→ Work request:
All entries below are to be copied precisely as they appear.

==== Stored data

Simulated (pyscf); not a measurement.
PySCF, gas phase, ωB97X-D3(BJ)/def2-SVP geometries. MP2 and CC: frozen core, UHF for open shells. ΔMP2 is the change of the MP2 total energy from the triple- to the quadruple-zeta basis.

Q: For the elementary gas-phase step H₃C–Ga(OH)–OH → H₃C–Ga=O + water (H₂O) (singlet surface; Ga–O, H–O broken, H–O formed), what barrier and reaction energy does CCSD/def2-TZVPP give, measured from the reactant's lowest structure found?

========

→ Written response:
Simulated (pyscf); not a measurement.
PySCF, gas phase, ωB97X-D3(BJ)/def2-SVP geometries. MP2 and CC: frozen core, UHF for open shells. ΔMP2 is the change of the MP2 total energy from the triple- to the quadruple-zeta basis.

Q: For the elementary gas-phase step H₃C–Ga(OH)–OH → H₃C–Ga=O + water (H₂O) (singlet surface; Ga–O, H–O broken, H–O formed), what barrier and reaction energy does CCSD/def2-TZVPP give, measured from the reactant's lowest structure found?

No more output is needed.